> EXTRACTED MATERIAL
•••••
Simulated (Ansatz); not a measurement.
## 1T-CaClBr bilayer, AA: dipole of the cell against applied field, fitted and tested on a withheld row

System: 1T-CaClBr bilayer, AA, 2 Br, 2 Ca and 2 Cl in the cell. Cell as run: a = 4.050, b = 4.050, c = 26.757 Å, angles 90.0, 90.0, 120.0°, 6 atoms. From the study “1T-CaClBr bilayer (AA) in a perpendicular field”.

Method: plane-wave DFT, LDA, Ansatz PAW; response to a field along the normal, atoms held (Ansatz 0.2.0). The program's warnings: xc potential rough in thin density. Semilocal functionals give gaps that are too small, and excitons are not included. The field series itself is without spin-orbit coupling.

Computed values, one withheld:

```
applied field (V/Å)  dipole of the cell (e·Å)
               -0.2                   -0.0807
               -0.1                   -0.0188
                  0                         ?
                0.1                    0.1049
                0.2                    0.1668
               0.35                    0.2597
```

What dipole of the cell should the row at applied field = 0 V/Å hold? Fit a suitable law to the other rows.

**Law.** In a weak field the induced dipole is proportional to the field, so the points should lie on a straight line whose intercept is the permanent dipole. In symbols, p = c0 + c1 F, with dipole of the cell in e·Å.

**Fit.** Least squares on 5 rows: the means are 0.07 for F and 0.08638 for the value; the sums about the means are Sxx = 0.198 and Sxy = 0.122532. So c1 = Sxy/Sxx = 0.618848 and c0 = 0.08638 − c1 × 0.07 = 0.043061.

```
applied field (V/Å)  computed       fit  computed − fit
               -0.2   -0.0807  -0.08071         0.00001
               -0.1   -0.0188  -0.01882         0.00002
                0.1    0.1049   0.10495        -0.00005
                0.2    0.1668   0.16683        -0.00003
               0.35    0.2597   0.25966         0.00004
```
•••••

> ACTIVITY
What is needed is a faithful transcription of every entry.

> PROBLEM SOLUTION
Simulated (Ansatz); not a measurement.
## 1T-CaClBr bilayer, AA: dipole of the cell against applied field, fitted and tested on a withheld row

System: 1T-CaClBr bilayer, AA, 2 Br, 2 Ca and 2 Cl in the cell. Cell as run: a = 4.050, b = 4.050, c = 26.757 Å, angles 90.0, 90.0, 120.0°, 6 atoms. From the study “1T-CaClBr bilayer (AA) in a perpendicular field”.

Method: plane-wave DFT, LDA, Ansatz PAW; response to a field along the normal, atoms held (Ansatz 0.2.0). The program's warnings: xc potential rough in thin density. Semilocal functionals give gaps that are too small, and excitons are not included. The field series itself is without spin-orbit coupling.

Computed values, one withheld:

```
applied field (V/Å)  dipole of the cell (e·Å)
               -0.2                   -0.0807
               -0.1                   -0.0188
                  0                         ?
                0.1                    0.1049
                0.2                    0.1668
               0.35                    0.2597
```

What dipole of the cell should the row at applied field = 0 V/Å hold? Fit a suitable law to the other rows.

**Law.** In a weak field the induced dipole is proportional to the field, so the points should lie on a straight line whose intercept is the permanent dipole. In symbols, p = c0 + c1 F, with dipole of the cell in e·Å.

**Fit.** Least squares on 5 rows: the means are 0.07 for F and 0.08638 for the value; the sums about the means are Sxx = 0.198 and Sxy = 0.122532. So c1 = Sxy/Sxx = 0.618848 and c0 = 0.08638 − c1 × 0.07 = 0.043061.

```
applied field (V/Å)  computed       fit  computed − fit
               -0.2   -0.0807  -0.08071         0.00001
               -0.1   -0.0188  -0.01882         0.00002
                0.1    0.1049   0.10495        -0.00005
                0.2    0.1668   0.16683        -0.00003
               0.35    0.2597   0.25966         0.00004
```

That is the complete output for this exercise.